[Opening DATA SUPPLIED section]

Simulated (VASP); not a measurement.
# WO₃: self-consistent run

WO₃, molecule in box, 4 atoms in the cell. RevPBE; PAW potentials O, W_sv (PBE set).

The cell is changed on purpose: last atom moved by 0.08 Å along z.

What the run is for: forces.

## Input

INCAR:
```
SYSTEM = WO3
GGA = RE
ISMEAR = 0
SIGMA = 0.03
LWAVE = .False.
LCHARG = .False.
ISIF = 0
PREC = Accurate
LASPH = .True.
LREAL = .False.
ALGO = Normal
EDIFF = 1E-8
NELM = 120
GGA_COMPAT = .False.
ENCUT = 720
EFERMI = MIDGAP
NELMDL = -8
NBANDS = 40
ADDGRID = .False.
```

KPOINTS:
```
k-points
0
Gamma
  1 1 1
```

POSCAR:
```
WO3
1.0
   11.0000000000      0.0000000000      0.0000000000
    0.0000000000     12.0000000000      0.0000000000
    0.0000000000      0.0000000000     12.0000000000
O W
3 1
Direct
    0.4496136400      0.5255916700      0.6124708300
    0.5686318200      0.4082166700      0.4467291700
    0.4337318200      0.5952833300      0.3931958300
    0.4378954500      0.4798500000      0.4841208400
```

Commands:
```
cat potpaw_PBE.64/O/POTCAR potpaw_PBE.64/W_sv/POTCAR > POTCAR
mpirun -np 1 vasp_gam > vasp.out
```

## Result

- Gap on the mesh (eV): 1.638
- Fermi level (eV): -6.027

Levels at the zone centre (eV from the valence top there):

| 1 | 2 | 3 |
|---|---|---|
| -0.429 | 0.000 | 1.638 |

[Closing DATA SUPPLIED section]

BRIEF
Line by line, copy the records exactly.

PROBLEM SOLUTION
Simulated (VASP); not a measurement.
# WO₃: self-consistent run

WO₃, molecule in box, 4 atoms in the cell. RevPBE; PAW potentials O, W_sv (PBE set).

The cell is changed on purpose: last atom moved by 0.08 Å along z.

What the run is for: forces.

## Input

INCAR:
```
SYSTEM = WO3
GGA = RE
ISMEAR = 0
SIGMA = 0.03
LWAVE = .False.
LCHARG = .False.
ISIF = 0
PREC = Accurate
LASPH = .True.
LREAL = .False.
ALGO = Normal
EDIFF = 1E-8
NELM = 120
GGA_COMPAT = .False.
ENCUT = 720
EFERMI = MIDGAP
NELMDL = -8
NBANDS = 40
ADDGRID = .False.
```

KPOINTS:
```
k-points
0
Gamma
  1 1 1
```

POSCAR:
```
WO3
1.0
   11.0000000000      0.0000000000      0.0000000000
    0.0000000000     12.0000000000      0.0000000000
    0.0000000000      0.0000000000     12.0000000000
O W
3 1
Direct
    0.4496136400      0.5255916700      0.6124708300
    0.5686318200      0.4082166700      0.4467291700
    0.4337318200      0.5952833300      0.3931958300
    0.4378954500      0.4798500000      0.4841208400
```

Commands:
```
cat potpaw_PBE.64/O/POTCAR potpaw_PBE.64/W_sv/POTCAR > POTCAR
mpirun -np 1 vasp_gam > vasp.out
```

## Result

- Gap on the mesh (eV): 1.638
- Fermi level (eV): -6.027

Levels at the zone centre (eV from the valence top there):

| 1 | 2 | 3 |
|---|---|---|
| -0.429 | 0.000 | 1.638 |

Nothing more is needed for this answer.